- [Activity]
Reproduce the full listing without a single change.

Data supplied: Begin
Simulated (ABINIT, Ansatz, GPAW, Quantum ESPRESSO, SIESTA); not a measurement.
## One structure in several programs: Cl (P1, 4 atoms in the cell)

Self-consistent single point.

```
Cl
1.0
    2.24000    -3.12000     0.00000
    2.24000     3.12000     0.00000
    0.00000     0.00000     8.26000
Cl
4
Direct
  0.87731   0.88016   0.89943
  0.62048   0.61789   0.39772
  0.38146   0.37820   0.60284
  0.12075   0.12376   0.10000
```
Data supplied: End

- [Answer area]
Simulated (ABINIT, Ansatz, GPAW, Quantum ESPRESSO, SIESTA); not a measurement.
## One structure in several programs: Cl (P1, 4 atoms in the cell)

Self-consistent single point.

```
Cl
1.0
    2.24000    -3.12000     0.00000
    2.24000     3.12000     0.00000
    0.00000     0.00000     8.26000
Cl
4
Direct
  0.87731   0.88016   0.89943
  0.62048   0.61789   0.39772
  0.38146   0.37820   0.60284
  0.12075   0.12376   0.10000
```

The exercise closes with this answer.